#### [ASSIGNMENT]
Reproduce all of the material, keeping each line intact.

#### [RECORD SET]
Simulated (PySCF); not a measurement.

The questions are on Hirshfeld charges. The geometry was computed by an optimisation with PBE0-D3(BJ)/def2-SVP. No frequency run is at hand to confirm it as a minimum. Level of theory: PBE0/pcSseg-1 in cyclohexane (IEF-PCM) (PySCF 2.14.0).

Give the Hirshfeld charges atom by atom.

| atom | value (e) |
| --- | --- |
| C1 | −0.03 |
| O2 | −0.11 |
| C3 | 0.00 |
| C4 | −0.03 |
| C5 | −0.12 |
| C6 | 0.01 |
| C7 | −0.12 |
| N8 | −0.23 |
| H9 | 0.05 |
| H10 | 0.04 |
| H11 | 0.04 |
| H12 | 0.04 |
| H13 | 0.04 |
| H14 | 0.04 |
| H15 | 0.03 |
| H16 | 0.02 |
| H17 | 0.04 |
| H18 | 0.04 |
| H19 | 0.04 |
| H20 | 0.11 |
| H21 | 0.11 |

#### [EXPECTED ANSWER]
Simulated (PySCF); not a measurement.

The questions are on Hirshfeld charges. The geometry was computed by an optimisation with PBE0-D3(BJ)/def2-SVP. No frequency run is at hand to confirm it as a minimum. Level of theory: PBE0/pcSseg-1 in cyclohexane (IEF-PCM) (PySCF 2.14.0).

Give the Hirshfeld charges atom by atom.

| atom | value (e) |
| --- | --- |
| C1 | −0.03 |
| O2 | −0.11 |
| C3 | 0.00 |
| C4 | −0.03 |
| C5 | −0.12 |
| C6 | 0.01 |
| C7 | −0.12 |
| N8 | −0.23 |
| H9 | 0.05 |
| H10 | 0.04 |
| H11 | 0.04 |
| H12 | 0.04 |
| H13 | 0.04 |
| H14 | 0.04 |
| H15 | 0.03 |
| H16 | 0.02 |
| H17 | 0.04 |
| H18 | 0.04 |
| H19 | 0.04 |
| H20 | 0.11 |
| H21 | 0.11 |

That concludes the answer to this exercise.